DATA LISTING ::
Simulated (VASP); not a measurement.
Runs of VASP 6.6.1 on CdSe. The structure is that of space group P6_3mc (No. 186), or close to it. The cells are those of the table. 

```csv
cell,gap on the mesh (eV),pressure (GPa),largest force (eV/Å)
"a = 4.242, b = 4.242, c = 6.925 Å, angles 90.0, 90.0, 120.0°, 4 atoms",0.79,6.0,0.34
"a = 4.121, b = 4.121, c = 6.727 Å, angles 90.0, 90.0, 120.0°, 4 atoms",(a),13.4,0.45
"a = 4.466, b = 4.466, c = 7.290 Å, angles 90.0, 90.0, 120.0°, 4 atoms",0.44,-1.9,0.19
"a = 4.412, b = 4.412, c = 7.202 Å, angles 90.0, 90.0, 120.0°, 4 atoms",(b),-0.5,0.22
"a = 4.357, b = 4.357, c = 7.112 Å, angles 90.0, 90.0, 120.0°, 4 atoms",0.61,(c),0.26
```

WORK ORDER ::
Transcribe the data above completely and exactly.

TASK ANSWER ::
Simulated (VASP); not a measurement.
Runs of VASP 6.6.1 on CdSe. The structure is that of space group P6_3mc (No. 186), or close to it. The cells are those of the table. 

```csv
cell,gap on the mesh (eV),pressure (GPa),largest force (eV/Å)
"a = 4.242, b = 4.242, c = 6.925 Å, angles 90.0, 90.0, 120.0°, 4 atoms",0.79,6.0,0.34
"a = 4.121, b = 4.121, c = 6.727 Å, angles 90.0, 90.0, 120.0°, 4 atoms",(a),13.4,0.45
"a = 4.466, b = 4.466, c = 7.290 Å, angles 90.0, 90.0, 120.0°, 4 atoms",0.44,-1.9,0.19
"a = 4.412, b = 4.412, c = 7.202 Å, angles 90.0, 90.0, 120.0°, 4 atoms",(b),-0.5,0.22
"a = 4.357, b = 4.357, c = 7.112 Å, angles 90.0, 90.0, 120.0°, 4 atoms",0.61,(c),0.26
```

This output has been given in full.